Extracted information.
★ ★ ★ ★ ★

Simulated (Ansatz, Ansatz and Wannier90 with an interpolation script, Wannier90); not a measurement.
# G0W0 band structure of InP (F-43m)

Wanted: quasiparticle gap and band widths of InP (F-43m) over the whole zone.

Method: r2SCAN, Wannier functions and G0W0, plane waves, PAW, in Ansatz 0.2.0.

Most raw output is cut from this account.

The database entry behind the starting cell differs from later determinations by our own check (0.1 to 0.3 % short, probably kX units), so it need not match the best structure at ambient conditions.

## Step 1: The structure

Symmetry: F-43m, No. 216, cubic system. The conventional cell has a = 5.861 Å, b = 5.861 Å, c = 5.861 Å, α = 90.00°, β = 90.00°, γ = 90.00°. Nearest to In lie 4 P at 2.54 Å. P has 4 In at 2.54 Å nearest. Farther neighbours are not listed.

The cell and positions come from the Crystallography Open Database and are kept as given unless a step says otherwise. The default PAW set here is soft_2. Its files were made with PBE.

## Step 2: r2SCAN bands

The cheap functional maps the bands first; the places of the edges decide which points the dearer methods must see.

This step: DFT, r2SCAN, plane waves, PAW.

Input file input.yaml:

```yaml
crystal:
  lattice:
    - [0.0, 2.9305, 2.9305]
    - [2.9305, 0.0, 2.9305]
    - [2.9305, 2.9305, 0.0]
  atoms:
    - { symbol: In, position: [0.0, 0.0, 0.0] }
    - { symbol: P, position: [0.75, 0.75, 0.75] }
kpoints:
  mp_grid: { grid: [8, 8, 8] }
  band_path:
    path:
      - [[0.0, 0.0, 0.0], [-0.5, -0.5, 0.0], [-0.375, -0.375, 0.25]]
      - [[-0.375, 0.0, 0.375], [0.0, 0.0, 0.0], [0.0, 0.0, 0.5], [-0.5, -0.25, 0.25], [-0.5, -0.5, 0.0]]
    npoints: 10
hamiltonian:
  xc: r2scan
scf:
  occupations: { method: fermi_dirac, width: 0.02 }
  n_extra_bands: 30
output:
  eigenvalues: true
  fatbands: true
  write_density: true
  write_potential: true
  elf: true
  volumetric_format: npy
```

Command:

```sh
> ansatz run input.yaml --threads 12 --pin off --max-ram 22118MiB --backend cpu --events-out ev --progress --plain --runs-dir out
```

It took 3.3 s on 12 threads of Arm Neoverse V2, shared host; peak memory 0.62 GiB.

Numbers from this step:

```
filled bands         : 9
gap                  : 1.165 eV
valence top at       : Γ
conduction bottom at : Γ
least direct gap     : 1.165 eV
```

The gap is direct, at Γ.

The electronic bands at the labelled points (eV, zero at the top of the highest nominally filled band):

★ ★ ★ ★ ★

Work request. Nothing but the lines from the top of the entries above through the line with "## Step 1: The structure" should be set down, each exactly as written.

Task result.
Simulated (Ansatz, Ansatz and Wannier90 with an interpolation script, Wannier90); not a measurement.
# G0W0 band structure of InP (F-43m)

Wanted: quasiparticle gap and band widths of InP (F-43m) over the whole zone.

Method: r2SCAN, Wannier functions and G0W0, plane waves, PAW, in Ansatz 0.2.0.

Most raw output is cut from this account.

The database entry behind the starting cell differs from later determinations by our own check (0.1 to 0.3 % short, probably kX units), so it need not match the best structure at ambient conditions.

## Step 1: The structure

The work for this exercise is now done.